**ASSIGNMENT**
Of all the entries below, retype only the lines from the one with "The runs, in" through the one with "## (2) Relaxing the atoms with PBEsol", exactly as they appear.

-*-*-

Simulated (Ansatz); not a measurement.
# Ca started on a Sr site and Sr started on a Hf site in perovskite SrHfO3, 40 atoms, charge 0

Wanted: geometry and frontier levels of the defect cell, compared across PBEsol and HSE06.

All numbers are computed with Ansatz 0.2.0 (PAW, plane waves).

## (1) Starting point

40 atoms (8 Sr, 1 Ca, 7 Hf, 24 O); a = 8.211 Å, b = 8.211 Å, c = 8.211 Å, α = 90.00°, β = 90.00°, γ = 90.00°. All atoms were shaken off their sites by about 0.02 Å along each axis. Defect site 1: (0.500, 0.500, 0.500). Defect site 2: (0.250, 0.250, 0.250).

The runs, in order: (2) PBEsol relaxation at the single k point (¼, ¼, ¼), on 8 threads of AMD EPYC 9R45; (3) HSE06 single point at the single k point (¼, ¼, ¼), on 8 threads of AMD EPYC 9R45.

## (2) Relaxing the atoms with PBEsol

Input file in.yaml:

-*-*-

**YOUR RESPONSE**
The runs, in order: (2) PBEsol relaxation at the single k point (¼, ¼, ¼), on 8 threads of AMD EPYC 9R45; (3) HSE06 single point at the single k point (¼, ¼, ¼), on 8 threads of AMD EPYC 9R45.

## (2) Relaxing the atoms with PBEsol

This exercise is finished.